§ **ENTRIES SHOWN**:
──────────

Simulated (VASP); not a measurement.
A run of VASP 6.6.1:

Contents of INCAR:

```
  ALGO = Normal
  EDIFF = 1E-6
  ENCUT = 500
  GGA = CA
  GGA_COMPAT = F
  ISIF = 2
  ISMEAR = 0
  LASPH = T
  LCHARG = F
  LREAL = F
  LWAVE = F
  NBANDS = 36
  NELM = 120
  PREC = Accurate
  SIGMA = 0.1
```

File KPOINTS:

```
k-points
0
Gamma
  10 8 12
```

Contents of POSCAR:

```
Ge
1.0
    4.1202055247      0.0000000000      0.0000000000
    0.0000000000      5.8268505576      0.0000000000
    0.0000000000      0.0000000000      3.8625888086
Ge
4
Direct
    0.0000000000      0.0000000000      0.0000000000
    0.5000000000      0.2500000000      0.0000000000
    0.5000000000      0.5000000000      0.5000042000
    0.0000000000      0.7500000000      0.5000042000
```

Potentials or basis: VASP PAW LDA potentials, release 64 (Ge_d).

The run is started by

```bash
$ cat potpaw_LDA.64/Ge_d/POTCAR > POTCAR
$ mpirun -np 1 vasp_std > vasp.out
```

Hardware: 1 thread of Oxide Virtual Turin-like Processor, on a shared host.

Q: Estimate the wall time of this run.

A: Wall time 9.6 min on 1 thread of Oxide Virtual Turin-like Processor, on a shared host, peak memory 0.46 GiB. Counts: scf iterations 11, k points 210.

──────────

§ **REQUIREMENT**: Beginning at the first line of the records, give again each line exactly as written, ending with the line that contains "Q: Estimate the wall time of this run.".

§ **WRITTEN ANSWER**:
Simulated (VASP); not a measurement.
A run of VASP 6.6.1:

Contents of INCAR:

```
  ALGO = Normal
  EDIFF = 1E-6
  ENCUT = 500
  GGA = CA
  GGA_COMPAT = F
  ISIF = 2
  ISMEAR = 0
  LASPH = T
  LCHARG = F
  LREAL = F
  LWAVE = F
  NBANDS = 36
  NELM = 120
  PREC = Accurate
  SIGMA = 0.1
```

File KPOINTS:

```
k-points
0
Gamma
  10 8 12
```

Contents of POSCAR:

```
Ge
1.0
    4.1202055247      0.0000000000      0.0000000000
    0.0000000000      5.8268505576      0.0000000000
    0.0000000000      0.0000000000      3.8625888086
Ge
4
Direct
    0.0000000000      0.0000000000      0.0000000000
    0.5000000000      0.2500000000      0.0000000000
    0.5000000000      0.5000000000      0.5000042000
    0.0000000000      0.7500000000      0.5000042000
```

Potentials or basis: VASP PAW LDA potentials, release 64 (Ge_d).

The run is started by

```bash
$ cat potpaw_LDA.64/Ge_d/POTCAR > POTCAR
$ mpirun -np 1 vasp_std > vasp.out
```

Hardware: 1 thread of Oxide Virtual Turin-like Processor, on a shared host.

Q: Estimate the wall time of this run.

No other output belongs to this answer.